Information provided
########

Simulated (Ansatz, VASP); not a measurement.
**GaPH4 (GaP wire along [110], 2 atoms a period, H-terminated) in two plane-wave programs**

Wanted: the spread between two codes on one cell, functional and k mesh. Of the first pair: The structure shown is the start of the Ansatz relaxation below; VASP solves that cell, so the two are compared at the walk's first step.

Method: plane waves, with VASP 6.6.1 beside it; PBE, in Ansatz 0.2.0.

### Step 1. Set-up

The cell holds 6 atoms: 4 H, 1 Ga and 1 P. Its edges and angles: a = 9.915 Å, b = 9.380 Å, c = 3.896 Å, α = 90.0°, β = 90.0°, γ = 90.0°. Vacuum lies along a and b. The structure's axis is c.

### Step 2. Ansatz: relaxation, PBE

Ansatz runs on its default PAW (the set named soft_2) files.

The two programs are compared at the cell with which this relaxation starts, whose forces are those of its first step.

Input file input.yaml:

########

Write out exactly the lines above from the line with "The cell holds" through the line with "### Step 2. Ansatz: relaxation, PBE", both of them included, and leave out all other lines.

The cell holds 6 atoms: 4 H, 1 Ga and 1 P. Its edges and angles: a = 9.915 Å, b = 9.380 Å, c = 3.896 Å, α = 90.0°, β = 90.0°, γ = 90.0°. Vacuum lies along a and b. The structure's axis is c.

### Step 2. Ansatz: relaxation, PBE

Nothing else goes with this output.